(Activity): Output only the lines below that start at the line containing "- Spin: not polarised" and end at the line containing "Electrons near each", with both ends kept.

(Data extracts):
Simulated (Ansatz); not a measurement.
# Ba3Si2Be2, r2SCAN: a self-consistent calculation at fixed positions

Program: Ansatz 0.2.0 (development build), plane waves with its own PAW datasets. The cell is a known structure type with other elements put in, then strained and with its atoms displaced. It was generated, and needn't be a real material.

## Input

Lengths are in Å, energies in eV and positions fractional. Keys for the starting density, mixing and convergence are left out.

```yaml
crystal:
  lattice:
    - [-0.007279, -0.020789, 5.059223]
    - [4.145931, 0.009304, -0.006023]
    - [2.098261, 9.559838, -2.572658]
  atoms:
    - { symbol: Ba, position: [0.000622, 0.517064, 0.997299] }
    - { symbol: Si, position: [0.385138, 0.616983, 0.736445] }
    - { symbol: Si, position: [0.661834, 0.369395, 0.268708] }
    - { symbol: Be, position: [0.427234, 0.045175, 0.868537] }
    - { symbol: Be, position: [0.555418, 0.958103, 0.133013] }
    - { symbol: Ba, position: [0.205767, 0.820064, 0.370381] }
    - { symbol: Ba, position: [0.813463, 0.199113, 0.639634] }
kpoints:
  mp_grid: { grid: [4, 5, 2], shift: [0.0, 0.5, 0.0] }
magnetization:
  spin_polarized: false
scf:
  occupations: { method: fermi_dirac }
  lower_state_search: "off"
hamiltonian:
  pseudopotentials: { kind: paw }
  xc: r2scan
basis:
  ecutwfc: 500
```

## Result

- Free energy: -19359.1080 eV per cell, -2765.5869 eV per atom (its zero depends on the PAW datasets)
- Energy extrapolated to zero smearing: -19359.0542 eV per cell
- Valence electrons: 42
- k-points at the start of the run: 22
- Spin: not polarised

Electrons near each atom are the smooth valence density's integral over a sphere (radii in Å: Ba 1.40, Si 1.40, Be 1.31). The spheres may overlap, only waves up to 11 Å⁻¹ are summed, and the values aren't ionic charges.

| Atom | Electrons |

(Your solution):
- Spin: not polarised

Electrons near each atom are the smooth valence density's integral over a sphere (radii in Å: Ba 1.40, Si 1.40, Be 1.31). The spheres may overlap, only waves up to 11 Å⁻¹ are summed, and the values aren't ionic charges.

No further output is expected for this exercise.